### Work item
Retype, word for word, every line from the one holding "Potentials or basis: VASP" through the one holding "Question: How long" in the entries below, both included, and only those lines.

### Data supplied
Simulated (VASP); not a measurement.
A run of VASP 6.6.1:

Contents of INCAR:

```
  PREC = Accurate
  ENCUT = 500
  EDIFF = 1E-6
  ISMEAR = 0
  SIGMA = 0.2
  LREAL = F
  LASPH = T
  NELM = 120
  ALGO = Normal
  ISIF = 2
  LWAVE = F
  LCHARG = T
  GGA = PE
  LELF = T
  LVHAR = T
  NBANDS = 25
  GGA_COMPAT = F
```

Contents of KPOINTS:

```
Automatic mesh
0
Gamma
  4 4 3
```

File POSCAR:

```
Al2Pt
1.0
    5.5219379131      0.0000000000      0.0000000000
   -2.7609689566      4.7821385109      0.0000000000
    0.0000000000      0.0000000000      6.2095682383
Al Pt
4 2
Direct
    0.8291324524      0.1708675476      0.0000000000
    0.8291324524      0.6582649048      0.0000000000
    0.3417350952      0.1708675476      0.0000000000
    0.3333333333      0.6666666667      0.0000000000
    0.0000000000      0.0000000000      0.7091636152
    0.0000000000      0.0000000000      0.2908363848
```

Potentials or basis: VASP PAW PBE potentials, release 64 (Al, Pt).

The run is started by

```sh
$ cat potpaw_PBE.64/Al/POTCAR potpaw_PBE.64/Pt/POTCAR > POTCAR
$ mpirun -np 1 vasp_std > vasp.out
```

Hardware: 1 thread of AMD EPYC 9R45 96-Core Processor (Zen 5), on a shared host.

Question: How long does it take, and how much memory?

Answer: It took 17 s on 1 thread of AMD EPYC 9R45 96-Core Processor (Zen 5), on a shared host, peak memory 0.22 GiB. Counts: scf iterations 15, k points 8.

### Exercise result
Potentials or basis: VASP PAW PBE potentials, release 64 (Al, Pt).

The run is started by

```sh
$ cat potpaw_PBE.64/Al/POTCAR potpaw_PBE.64/Pt/POTCAR > POTCAR
$ mpirun -np 1 vasp_std > vasp.out
```

Hardware: 1 thread of AMD EPYC 9R45 96-Core Processor (Zen 5), on a shared host.

Question: How long does it take, and how much memory?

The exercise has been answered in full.